Exercise >> The expected output is exactly the lines below, starting at the line with "Ansatz 0.2.0 |" and ending at the line with "0.0 | -0.37 |", both included; no other line belongs in it.

Dataset content >>
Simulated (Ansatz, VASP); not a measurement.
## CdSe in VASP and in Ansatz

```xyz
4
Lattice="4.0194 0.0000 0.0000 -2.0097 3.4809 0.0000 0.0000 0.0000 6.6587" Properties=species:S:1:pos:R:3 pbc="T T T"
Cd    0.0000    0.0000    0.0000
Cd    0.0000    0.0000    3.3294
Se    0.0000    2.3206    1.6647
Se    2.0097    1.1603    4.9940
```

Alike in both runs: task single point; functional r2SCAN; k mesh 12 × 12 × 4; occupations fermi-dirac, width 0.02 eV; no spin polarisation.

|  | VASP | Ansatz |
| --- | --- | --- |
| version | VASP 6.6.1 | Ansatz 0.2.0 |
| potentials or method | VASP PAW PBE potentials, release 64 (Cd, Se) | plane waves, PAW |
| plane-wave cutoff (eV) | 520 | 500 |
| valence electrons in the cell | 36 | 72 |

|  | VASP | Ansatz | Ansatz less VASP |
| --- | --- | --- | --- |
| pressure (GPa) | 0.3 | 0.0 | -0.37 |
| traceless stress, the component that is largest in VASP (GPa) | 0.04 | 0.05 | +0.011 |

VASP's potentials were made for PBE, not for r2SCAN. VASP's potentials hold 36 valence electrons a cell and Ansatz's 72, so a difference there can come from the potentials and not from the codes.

Task result >>
| version | VASP 6.6.1 | Ansatz 0.2.0 |
| potentials or method | VASP PAW PBE potentials, release 64 (Cd, Se) | plane waves, PAW |
| plane-wave cutoff (eV) | 520 | 500 |
| valence electrons in the cell | 36 | 72 |

|  | VASP | Ansatz | Ansatz less VASP |
| --- | --- | --- | --- |
| pressure (GPa) | 0.3 | 0.0 | -0.37 |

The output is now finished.